━━━━
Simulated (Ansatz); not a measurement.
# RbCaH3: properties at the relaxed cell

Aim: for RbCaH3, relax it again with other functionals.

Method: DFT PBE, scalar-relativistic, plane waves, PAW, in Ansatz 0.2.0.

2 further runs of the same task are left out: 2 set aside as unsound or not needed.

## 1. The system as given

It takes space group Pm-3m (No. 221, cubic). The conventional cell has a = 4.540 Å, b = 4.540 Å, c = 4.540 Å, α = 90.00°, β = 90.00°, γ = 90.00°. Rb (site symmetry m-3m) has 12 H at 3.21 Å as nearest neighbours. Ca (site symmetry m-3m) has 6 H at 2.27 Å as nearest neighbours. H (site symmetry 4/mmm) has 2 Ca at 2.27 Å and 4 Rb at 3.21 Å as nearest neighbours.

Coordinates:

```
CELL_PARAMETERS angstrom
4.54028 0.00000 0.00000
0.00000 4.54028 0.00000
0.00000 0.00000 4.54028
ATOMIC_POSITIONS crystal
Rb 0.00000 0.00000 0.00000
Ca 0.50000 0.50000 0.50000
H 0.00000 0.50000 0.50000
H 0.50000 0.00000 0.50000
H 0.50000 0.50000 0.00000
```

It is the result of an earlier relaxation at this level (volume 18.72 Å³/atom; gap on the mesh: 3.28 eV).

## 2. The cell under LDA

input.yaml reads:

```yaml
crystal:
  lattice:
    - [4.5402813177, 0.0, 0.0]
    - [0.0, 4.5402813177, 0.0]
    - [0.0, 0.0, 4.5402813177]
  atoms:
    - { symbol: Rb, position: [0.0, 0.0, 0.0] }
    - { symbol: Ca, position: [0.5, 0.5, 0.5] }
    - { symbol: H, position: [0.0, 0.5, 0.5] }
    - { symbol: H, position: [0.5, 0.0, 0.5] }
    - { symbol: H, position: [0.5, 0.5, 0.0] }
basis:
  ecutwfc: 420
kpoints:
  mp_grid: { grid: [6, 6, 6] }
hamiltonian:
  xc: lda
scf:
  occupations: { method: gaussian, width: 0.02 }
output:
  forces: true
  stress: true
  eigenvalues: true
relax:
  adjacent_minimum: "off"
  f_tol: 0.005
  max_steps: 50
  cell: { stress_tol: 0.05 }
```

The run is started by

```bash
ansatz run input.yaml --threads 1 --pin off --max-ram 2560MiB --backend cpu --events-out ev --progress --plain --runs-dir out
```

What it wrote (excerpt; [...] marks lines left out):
━━━━

• **Activity**:
Copy exactly the lines that run from the first line of the data to the line containing "Method: DFT PBE, scalar-relativistic, plane", please, with both ends included and nothing else.

• **Exercise output**:
Simulated (Ansatz); not a measurement.
# RbCaH3: properties at the relaxed cell

Aim: for RbCaH3, relax it again with other functionals.

Method: DFT PBE, scalar-relativistic, plane waves, PAW, in Ansatz 0.2.0.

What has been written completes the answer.